* **Assigned task**: Output the lines below exactly, please, from the first line until the line with "## X-ray reflectivity of Pt / Si", counting both.

* **Data provided**:
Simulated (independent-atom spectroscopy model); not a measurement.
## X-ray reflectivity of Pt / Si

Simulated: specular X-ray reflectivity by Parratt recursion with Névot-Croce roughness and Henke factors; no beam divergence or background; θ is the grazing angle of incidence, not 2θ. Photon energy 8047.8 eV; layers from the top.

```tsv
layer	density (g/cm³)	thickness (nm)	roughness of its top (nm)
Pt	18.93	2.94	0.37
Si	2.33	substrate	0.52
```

* **Your solution**:
Simulated (independent-atom spectroscopy model); not a measurement.
## X-ray reflectivity of Pt / Si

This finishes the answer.